**Activity:**
Would it be possible to reproduce every entry exactly, please?

------------------------------------------------

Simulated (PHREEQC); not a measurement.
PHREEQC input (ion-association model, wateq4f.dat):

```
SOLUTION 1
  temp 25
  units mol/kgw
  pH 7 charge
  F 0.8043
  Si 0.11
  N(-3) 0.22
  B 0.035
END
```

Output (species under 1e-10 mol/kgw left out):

------------------------------------------------

**Answer section:**
Simulated (PHREEQC); not a measurement.
PHREEQC input (ion-association model, wateq4f.dat):

```
SOLUTION 1
  temp 25
  units mol/kgw
  pH 7 charge
  F 0.8043
  Si 0.11
  N(-3) 0.22
  B 0.035
END
```

Output (species under 1e-10 mol/kgw left out):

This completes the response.